→ Provided data:
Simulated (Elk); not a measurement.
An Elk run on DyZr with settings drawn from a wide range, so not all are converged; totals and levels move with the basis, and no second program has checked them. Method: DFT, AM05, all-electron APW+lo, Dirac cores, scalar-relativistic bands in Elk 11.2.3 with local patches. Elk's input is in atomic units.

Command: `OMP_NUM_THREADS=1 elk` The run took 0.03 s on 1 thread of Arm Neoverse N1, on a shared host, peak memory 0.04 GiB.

→ Required action: The response should be every record above restated exactly.

→ Answer area:
Simulated (Elk); not a measurement.
An Elk run on DyZr with settings drawn from a wide range, so not all are converged; totals and levels move with the basis, and no second program has checked them. Method: DFT, AM05, all-electron APW+lo, Dirac cores, scalar-relativistic bands in Elk 11.2.3 with local patches. Elk's input is in atomic units.

Command: `OMP_NUM_THREADS=1 elk` The run took 0.03 s on 1 thread of Arm Neoverse N1, on a shared host, peak memory 0.04 GiB.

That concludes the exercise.